» Records supplied:
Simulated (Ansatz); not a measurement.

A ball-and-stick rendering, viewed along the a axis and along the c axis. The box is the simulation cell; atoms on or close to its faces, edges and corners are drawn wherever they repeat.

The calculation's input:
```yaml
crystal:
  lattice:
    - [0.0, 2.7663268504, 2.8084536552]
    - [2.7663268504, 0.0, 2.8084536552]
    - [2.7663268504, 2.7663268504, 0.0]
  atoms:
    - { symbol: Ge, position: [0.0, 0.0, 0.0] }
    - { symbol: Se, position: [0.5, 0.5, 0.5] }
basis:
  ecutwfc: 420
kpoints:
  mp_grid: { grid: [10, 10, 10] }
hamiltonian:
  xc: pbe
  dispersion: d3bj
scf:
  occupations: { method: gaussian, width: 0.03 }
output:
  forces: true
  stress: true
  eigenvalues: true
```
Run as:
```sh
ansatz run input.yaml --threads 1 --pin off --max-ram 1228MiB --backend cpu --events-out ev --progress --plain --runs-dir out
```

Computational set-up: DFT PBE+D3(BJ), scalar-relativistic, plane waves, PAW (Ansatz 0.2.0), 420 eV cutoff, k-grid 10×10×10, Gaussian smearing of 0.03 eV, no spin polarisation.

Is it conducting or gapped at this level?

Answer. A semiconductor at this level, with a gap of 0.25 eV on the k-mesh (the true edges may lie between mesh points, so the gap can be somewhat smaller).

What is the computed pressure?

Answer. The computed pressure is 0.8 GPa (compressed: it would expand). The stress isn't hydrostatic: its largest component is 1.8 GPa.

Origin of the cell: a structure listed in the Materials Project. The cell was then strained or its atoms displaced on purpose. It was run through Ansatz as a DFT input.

» Task item: In the listing above, find the line with "What is the computed pressure?" and the line with "Answer. The computed", then print exactly those two lines and every line between them, and nothing more.

» Exercise output:
What is the computed pressure?

Answer. The computed pressure is 0.8 GPa (compressed: it would expand). The stress isn't hydrostatic: its largest component is 1.8 GPa.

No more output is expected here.